## REQUIRED ACTION
Give again the lines of the data from its first line through the line with "on the effect?". Change nothing.

★ ★ ★ ★

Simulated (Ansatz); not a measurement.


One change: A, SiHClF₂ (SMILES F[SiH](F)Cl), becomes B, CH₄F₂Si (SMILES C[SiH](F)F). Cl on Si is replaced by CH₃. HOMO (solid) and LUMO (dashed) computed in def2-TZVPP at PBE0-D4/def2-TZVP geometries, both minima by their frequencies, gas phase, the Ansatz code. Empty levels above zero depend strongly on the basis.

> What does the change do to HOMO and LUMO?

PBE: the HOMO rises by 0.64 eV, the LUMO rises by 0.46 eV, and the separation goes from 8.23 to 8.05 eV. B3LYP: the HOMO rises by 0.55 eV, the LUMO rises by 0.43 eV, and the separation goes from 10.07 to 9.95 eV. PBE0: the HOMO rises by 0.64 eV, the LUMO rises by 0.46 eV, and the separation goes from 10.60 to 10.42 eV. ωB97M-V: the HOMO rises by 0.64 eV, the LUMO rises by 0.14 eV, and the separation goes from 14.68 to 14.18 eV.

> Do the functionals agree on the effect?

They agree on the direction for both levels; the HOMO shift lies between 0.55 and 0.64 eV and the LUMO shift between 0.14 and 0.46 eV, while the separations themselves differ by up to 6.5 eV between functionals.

★ ★ ★ ★

## ANSWER SECTION
Simulated (Ansatz); not a measurement.


One change: A, SiHClF₂ (SMILES F[SiH](F)Cl), becomes B, CH₄F₂Si (SMILES C[SiH](F)F). Cl on Si is replaced by CH₃. HOMO (solid) and LUMO (dashed) computed in def2-TZVPP at PBE0-D4/def2-TZVP geometries, both minima by their frequencies, gas phase, the Ansatz code. Empty levels above zero depend strongly on the basis.

> What does the change do to HOMO and LUMO?

PBE: the HOMO rises by 0.64 eV, the LUMO rises by 0.46 eV, and the separation goes from 8.23 to 8.05 eV. B3LYP: the HOMO rises by 0.55 eV, the LUMO rises by 0.43 eV, and the separation goes from 10.07 to 9.95 eV. PBE0: the HOMO rises by 0.64 eV, the LUMO rises by 0.46 eV, and the separation goes from 10.60 to 10.42 eV. ωB97M-V: the HOMO rises by 0.64 eV, the LUMO rises by 0.14 eV, and the separation goes from 14.68 to 14.18 eV.

> Do the functionals agree on the effect?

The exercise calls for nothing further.